**Records provided:**

********

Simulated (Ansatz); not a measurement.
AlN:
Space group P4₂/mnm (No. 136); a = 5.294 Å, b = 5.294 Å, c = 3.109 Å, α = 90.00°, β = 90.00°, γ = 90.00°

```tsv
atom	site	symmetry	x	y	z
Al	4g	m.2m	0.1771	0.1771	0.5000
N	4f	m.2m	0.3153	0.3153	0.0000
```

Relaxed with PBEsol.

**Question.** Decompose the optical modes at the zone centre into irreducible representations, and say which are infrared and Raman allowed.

********

**Work order:**
Repeat the records verbatim, every one of them.

**Task result:**
Simulated (Ansatz); not a measurement.
AlN:
Space group P4₂/mnm (No. 136); a = 5.294 Å, b = 5.294 Å, c = 3.109 Å, α = 90.00°, β = 90.00°, γ = 90.00°

```tsv
atom	site	symmetry	x	y	z
Al	4g	m.2m	0.1771	0.1771	0.5000
N	4f	m.2m	0.3153	0.3153	0.0000
```

Relaxed with PBEsol.

**Question.** Decompose the optical modes at the zone centre into irreducible representations, and say which are infrared and Raman allowed.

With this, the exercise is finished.